[INFORMATION GIVEN]
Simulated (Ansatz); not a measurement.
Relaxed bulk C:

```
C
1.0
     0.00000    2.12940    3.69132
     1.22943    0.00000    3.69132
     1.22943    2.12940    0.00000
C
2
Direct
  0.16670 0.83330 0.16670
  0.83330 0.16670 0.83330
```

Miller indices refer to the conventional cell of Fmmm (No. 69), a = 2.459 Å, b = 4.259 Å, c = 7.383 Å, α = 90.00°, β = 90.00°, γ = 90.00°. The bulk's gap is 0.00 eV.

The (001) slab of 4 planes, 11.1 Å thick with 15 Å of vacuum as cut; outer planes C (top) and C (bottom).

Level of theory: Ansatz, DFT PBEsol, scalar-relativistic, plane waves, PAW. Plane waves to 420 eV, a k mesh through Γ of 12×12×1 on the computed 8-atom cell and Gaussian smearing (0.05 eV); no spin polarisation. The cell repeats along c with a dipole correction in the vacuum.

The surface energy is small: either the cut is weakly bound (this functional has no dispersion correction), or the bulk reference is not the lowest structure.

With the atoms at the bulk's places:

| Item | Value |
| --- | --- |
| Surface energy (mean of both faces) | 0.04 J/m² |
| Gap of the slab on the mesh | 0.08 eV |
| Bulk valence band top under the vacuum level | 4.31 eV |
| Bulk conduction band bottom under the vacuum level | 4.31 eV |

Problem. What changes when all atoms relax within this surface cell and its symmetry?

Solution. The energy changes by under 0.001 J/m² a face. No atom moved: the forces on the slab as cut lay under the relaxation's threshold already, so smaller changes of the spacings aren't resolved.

[WORK ORDER] Every entry is to be printed exactly as given.

[WRITTEN ANSWER]
Simulated (Ansatz); not a measurement.
Relaxed bulk C:

```
C
1.0
     0.00000    2.12940    3.69132
     1.22943    0.00000    3.69132
     1.22943    2.12940    0.00000
C
2
Direct
  0.16670 0.83330 0.16670
  0.83330 0.16670 0.83330
```

Miller indices refer to the conventional cell of Fmmm (No. 69), a = 2.459 Å, b = 4.259 Å, c = 7.383 Å, α = 90.00°, β = 90.00°, γ = 90.00°. The bulk's gap is 0.00 eV.

The (001) slab of 4 planes, 11.1 Å thick with 15 Å of vacuum as cut; outer planes C (top) and C (bottom).

Level of theory: Ansatz, DFT PBEsol, scalar-relativistic, plane waves, PAW. Plane waves to 420 eV, a k mesh through Γ of 12×12×1 on the computed 8-atom cell and Gaussian smearing (0.05 eV); no spin polarisation. The cell repeats along c with a dipole correction in the vacuum.

The surface energy is small: either the cut is weakly bound (this functional has no dispersion correction), or the bulk reference is not the lowest structure.

With the atoms at the bulk's places:

| Item | Value |
| --- | --- |
| Surface energy (mean of both faces) | 0.04 J/m² |
| Gap of the slab on the mesh | 0.08 eV |
| Bulk valence band top under the vacuum level | 4.31 eV |
| Bulk conduction band bottom under the vacuum level | 4.31 eV |

Problem. What changes when all atoms relax within this surface cell and its symmetry?

Solution. The energy changes by under 0.001 J/m² a face. No atom moved: the forces on the slab as cut lay under the relaxation's threshold already, so smaller changes of the spacings aren't resolved.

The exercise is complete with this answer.